--- START ---

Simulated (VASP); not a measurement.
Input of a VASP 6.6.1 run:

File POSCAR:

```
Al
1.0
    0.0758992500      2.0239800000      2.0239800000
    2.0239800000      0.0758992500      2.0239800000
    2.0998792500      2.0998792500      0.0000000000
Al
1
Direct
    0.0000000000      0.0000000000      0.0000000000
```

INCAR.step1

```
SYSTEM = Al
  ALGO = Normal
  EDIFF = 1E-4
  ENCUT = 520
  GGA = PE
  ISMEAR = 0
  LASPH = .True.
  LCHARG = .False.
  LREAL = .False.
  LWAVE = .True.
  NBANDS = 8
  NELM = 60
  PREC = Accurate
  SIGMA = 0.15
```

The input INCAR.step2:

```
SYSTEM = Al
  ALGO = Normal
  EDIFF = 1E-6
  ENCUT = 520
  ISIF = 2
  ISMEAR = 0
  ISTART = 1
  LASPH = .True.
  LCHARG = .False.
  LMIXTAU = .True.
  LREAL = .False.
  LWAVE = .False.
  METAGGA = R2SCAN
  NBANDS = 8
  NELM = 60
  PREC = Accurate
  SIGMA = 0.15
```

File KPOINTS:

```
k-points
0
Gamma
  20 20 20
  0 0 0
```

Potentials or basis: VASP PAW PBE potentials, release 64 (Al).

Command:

--- END ---

Exercise ::
Write the entries again, exactly as they stand.

Exercise solution ::
Simulated (VASP); not a measurement.
Input of a VASP 6.6.1 run:

File POSCAR:

```
Al
1.0
    0.0758992500      2.0239800000      2.0239800000
    2.0239800000      0.0758992500      2.0239800000
    2.0998792500      2.0998792500      0.0000000000
Al
1
Direct
    0.0000000000      0.0000000000      0.0000000000
```

INCAR.step1

```
SYSTEM = Al
  ALGO = Normal
  EDIFF = 1E-4
  ENCUT = 520
  GGA = PE
  ISMEAR = 0
  LASPH = .True.
  LCHARG = .False.
  LREAL = .False.
  LWAVE = .True.
  NBANDS = 8
  NELM = 60
  PREC = Accurate
  SIGMA = 0.15
```

The input INCAR.step2:

```
SYSTEM = Al
  ALGO = Normal
  EDIFF = 1E-6
  ENCUT = 520
  ISIF = 2
  ISMEAR = 0
  ISTART = 1
  LASPH = .True.
  LCHARG = .False.
  LMIXTAU = .True.
  LREAL = .False.
  LWAVE = .False.
  METAGGA = R2SCAN
  NBANDS = 8
  NELM = 60
  PREC = Accurate
  SIGMA = 0.15
```

File KPOINTS:

```
k-points
0
Gamma
  20 20 20
  0 0 0
```

Potentials or basis: VASP PAW PBE potentials, release 64 (Al).

Command:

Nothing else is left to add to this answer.